(Data excerpts)
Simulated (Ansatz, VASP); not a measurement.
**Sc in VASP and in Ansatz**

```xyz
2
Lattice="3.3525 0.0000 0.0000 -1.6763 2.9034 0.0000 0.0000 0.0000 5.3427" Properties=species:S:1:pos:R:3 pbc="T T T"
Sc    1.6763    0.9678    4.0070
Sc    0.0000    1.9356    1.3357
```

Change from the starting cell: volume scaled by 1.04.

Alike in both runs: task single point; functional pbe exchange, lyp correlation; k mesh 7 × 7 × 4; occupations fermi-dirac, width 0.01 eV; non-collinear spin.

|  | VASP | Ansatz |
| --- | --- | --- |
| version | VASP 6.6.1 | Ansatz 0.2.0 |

(Activity) Word for word, restate each of the records above.

(Response)
Simulated (Ansatz, VASP); not a measurement.
**Sc in VASP and in Ansatz**

```xyz
2
Lattice="3.3525 0.0000 0.0000 -1.6763 2.9034 0.0000 0.0000 0.0000 5.3427" Properties=species:S:1:pos:R:3 pbc="T T T"
Sc    1.6763    0.9678    4.0070
Sc    0.0000    1.9356    1.3357
```

Change from the starting cell: volume scaled by 1.04.

Alike in both runs: task single point; functional pbe exchange, lyp correlation; k mesh 7 × 7 × 4; occupations fermi-dirac, width 0.01 eV; non-collinear spin.

|  | VASP | Ansatz |
| --- | --- | --- |
| version | VASP 6.6.1 | Ansatz 0.2.0 |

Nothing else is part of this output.